**WORK ITEM**. Nothing but an exact repetition of the listing should be returned.

═══ SUPPLIED MATERIAL

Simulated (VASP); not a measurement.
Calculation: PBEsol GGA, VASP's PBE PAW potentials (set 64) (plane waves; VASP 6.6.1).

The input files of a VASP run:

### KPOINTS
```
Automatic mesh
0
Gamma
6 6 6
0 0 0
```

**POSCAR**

══════

**YOUR SOLUTION**.
Simulated (VASP); not a measurement.
Calculation: PBEsol GGA, VASP's PBE PAW potentials (set 64) (plane waves; VASP 6.6.1).

The input files of a VASP run:

### KPOINTS
```
Automatic mesh
0
Gamma
6 6 6
0 0 0
```

**POSCAR**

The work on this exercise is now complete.